Records shown START
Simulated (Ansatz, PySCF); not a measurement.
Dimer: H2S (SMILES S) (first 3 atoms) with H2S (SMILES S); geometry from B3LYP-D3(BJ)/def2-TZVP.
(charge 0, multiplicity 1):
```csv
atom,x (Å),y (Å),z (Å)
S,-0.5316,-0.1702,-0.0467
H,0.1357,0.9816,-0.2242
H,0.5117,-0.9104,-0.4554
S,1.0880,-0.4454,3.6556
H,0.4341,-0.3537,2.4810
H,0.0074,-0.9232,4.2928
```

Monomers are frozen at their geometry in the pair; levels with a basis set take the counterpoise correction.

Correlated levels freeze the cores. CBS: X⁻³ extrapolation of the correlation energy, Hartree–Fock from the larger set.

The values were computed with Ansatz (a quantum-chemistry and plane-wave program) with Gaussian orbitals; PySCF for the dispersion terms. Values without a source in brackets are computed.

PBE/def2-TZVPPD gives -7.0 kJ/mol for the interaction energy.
Records shown END

■ Work item ■
Your response needs to restate the lines above exactly.

■ Task response ■
Simulated (Ansatz, PySCF); not a measurement.
Dimer: H2S (SMILES S) (first 3 atoms) with H2S (SMILES S); geometry from B3LYP-D3(BJ)/def2-TZVP.
(charge 0, multiplicity 1):
```csv
atom,x (Å),y (Å),z (Å)
S,-0.5316,-0.1702,-0.0467
H,0.1357,0.9816,-0.2242
H,0.5117,-0.9104,-0.4554
S,1.0880,-0.4454,3.6556
H,0.4341,-0.3537,2.4810
H,0.0074,-0.9232,4.2928
```

Monomers are frozen at their geometry in the pair; levels with a basis set take the counterpoise correction.

Correlated levels freeze the cores. CBS: X⁻³ extrapolation of the correlation energy, Hartree–Fock from the larger set.

The values were computed with Ansatz (a quantum-chemistry and plane-wave program) with Gaussian orbitals; PySCF for the dispersion terms. Values without a source in brackets are computed.

PBE/def2-TZVPPD gives -7.0 kJ/mol for the interaction energy.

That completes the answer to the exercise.